☆ ☆ ☆

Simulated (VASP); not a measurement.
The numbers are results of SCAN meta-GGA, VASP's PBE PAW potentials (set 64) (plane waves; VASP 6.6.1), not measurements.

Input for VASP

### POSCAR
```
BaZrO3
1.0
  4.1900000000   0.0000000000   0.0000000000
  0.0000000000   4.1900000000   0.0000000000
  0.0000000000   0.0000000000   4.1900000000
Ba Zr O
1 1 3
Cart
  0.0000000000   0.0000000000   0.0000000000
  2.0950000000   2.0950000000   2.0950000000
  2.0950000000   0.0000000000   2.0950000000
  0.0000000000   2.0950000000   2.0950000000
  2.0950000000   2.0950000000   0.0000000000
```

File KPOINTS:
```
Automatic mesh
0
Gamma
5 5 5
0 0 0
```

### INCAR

☆ ☆ ☆

- Activity -
Output every line of the data again, exactly.

- Exercise result -
Simulated (VASP); not a measurement.
The numbers are results of SCAN meta-GGA, VASP's PBE PAW potentials (set 64) (plane waves; VASP 6.6.1), not measurements.

Input for VASP

### POSCAR
```
BaZrO3
1.0
  4.1900000000   0.0000000000   0.0000000000
  0.0000000000   4.1900000000   0.0000000000
  0.0000000000   0.0000000000   4.1900000000
Ba Zr O
1 1 3
Cart
  0.0000000000   0.0000000000   0.0000000000
  2.0950000000   2.0950000000   2.0950000000
  2.0950000000   0.0000000000   2.0950000000
  0.0000000000   2.0950000000   2.0950000000
  2.0950000000   2.0950000000   0.0000000000
```

File KPOINTS:
```
Automatic mesh
0
Gamma
5 5 5
0 0 0
```

### INCAR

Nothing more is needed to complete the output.